### Input data
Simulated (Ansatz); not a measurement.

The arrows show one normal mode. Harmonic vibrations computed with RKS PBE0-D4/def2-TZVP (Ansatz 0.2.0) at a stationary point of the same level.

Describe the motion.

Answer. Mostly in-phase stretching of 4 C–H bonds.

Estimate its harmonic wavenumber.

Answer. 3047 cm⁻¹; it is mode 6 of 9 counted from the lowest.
######

Reproduce the data in full, precisely as given.

Simulated (Ansatz); not a measurement.

The arrows show one normal mode. Harmonic vibrations computed with RKS PBE0-D4/def2-TZVP (Ansatz 0.2.0) at a stationary point of the same level.

Describe the motion.

Answer. Mostly in-phase stretching of 4 C–H bonds.

Estimate its harmonic wavenumber.

Answer. 3047 cm⁻¹; it is mode 6 of 9 counted from the lowest.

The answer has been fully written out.